= = = =

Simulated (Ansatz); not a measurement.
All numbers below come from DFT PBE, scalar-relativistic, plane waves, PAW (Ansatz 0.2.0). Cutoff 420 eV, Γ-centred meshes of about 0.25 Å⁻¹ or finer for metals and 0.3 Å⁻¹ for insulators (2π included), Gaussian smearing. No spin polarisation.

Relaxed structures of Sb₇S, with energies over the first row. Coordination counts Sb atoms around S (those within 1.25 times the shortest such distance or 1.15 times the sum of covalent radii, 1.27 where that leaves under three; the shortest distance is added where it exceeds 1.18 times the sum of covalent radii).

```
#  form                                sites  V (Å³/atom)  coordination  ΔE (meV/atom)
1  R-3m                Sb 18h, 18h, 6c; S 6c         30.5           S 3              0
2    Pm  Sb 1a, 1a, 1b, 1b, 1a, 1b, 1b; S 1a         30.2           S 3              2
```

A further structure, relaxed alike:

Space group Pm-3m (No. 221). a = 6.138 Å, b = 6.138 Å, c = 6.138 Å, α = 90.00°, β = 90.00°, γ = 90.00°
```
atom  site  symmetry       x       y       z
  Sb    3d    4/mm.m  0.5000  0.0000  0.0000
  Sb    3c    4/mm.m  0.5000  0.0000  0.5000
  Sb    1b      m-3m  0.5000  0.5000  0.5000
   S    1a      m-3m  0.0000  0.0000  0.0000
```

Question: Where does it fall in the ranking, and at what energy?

= = = =

# Work order:
In this exercise, copy only the lines from the opening line of the material through the line where "A further structure, relaxed" appears.

# Task output:
Simulated (Ansatz); not a measurement.
All numbers below come from DFT PBE, scalar-relativistic, plane waves, PAW (Ansatz 0.2.0). Cutoff 420 eV, Γ-centred meshes of about 0.25 Å⁻¹ or finer for metals and 0.3 Å⁻¹ for insulators (2π included), Gaussian smearing. No spin polarisation.

Relaxed structures of Sb₇S, with energies over the first row. Coordination counts Sb atoms around S (those within 1.25 times the shortest such distance or 1.15 times the sum of covalent radii, 1.27 where that leaves under three; the shortest distance is added where it exceeds 1.18 times the sum of covalent radii).

```
#  form                                sites  V (Å³/atom)  coordination  ΔE (meV/atom)
1  R-3m                Sb 18h, 18h, 6c; S 6c         30.5           S 3              0
2    Pm  Sb 1a, 1a, 1b, 1b, 1a, 1b, 1b; S 1a         30.2           S 3              2
```

A further structure, relaxed alike:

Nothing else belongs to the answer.